Provided data: Begin
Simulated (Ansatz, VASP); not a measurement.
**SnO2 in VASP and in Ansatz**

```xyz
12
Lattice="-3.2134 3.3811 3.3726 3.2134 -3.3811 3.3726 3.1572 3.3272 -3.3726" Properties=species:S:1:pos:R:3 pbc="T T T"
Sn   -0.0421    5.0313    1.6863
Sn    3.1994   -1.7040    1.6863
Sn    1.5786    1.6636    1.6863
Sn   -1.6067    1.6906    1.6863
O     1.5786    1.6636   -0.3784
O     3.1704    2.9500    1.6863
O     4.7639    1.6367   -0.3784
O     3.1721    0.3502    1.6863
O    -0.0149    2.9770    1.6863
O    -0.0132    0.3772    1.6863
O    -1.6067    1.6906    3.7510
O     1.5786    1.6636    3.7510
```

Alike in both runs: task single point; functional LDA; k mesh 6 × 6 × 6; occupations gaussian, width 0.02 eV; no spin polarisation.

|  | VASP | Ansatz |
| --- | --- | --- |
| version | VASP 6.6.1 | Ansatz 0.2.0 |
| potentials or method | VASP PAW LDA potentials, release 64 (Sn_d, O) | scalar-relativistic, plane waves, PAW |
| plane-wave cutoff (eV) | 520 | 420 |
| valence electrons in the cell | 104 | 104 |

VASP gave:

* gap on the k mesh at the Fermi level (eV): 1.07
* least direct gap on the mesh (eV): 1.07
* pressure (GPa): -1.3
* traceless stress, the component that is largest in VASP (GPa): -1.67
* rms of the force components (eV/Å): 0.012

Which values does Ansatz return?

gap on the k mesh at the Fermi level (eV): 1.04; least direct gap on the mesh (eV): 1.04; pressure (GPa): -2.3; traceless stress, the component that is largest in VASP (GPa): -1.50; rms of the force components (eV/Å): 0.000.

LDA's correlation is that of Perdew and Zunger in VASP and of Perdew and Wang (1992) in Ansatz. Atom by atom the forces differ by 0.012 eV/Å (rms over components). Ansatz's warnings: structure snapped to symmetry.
Provided data: End

Exercise:
What is needed is a verbatim copy of every line in the records above from the one containing "mesh (eV): 1.07" down to the one containing "Which values does Ansatz return?", both included, and nothing more.

Your response:
* least direct gap on the mesh (eV): 1.07
* pressure (GPa): -1.3
* traceless stress, the component that is largest in VASP (GPa): -1.67
* rms of the force components (eV/Å): 0.012

Which values does Ansatz return?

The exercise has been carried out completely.